--- Work item ---
All lines from the first line of the material up to and including the line with "Level of theory: PBE" must be copied exactly, and no others.

--- Material supplied ---
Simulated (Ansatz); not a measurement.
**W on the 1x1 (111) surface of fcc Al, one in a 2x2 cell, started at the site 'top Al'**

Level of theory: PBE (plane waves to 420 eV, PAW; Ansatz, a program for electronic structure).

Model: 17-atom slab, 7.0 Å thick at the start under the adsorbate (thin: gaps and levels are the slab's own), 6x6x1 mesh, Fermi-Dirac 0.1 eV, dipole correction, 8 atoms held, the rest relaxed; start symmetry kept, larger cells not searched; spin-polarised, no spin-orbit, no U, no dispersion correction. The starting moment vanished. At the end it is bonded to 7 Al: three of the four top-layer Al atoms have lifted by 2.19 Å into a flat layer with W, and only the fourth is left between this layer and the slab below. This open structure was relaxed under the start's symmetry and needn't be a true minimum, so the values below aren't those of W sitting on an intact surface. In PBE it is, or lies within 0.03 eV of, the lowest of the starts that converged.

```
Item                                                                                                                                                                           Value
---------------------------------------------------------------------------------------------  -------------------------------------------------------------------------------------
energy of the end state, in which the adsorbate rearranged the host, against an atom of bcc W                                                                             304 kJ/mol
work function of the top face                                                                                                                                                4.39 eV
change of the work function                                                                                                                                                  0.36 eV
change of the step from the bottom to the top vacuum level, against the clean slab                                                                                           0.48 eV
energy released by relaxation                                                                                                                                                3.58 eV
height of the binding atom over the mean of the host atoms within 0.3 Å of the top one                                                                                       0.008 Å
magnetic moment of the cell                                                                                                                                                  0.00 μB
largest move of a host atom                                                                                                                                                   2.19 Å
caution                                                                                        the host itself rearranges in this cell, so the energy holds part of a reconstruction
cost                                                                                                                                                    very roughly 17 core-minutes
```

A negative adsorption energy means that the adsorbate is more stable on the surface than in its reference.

--- Response box ---
Simulated (Ansatz); not a measurement.
**W on the 1x1 (111) surface of fcc Al, one in a 2x2 cell, started at the site 'top Al'**

Level of theory: PBE (plane waves to 420 eV, PAW; Ansatz, a program for electronic structure).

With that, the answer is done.